### Work item
Output each line of the listing that follows, with every character kept as it is.

### Recorded data
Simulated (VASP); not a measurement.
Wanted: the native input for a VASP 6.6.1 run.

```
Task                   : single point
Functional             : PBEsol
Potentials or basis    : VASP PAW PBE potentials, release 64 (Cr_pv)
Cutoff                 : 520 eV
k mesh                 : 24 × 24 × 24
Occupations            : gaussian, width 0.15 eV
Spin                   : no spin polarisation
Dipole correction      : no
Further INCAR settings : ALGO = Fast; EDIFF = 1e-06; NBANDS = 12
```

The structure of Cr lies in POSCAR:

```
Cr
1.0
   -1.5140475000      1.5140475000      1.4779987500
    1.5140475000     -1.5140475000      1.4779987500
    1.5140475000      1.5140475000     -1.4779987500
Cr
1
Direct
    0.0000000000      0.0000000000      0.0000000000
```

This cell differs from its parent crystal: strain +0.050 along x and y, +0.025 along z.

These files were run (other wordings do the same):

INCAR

### Answer section
Simulated (VASP); not a measurement.
Wanted: the native input for a VASP 6.6.1 run.

```
Task                   : single point
Functional             : PBEsol
Potentials or basis    : VASP PAW PBE potentials, release 64 (Cr_pv)
Cutoff                 : 520 eV
k mesh                 : 24 × 24 × 24
Occupations            : gaussian, width 0.15 eV
Spin                   : no spin polarisation
Dipole correction      : no
Further INCAR settings : ALGO = Fast; EDIFF = 1e-06; NBANDS = 12
```

The structure of Cr lies in POSCAR:

```
Cr
1.0
   -1.5140475000      1.5140475000      1.4779987500
    1.5140475000     -1.5140475000      1.4779987500
    1.5140475000      1.5140475000     -1.4779987500
Cr
1
Direct
    0.0000000000      0.0000000000      0.0000000000
```

This cell differs from its parent crystal: strain +0.050 along x and y, +0.025 along z.

These files were run (other wordings do the same):

INCAR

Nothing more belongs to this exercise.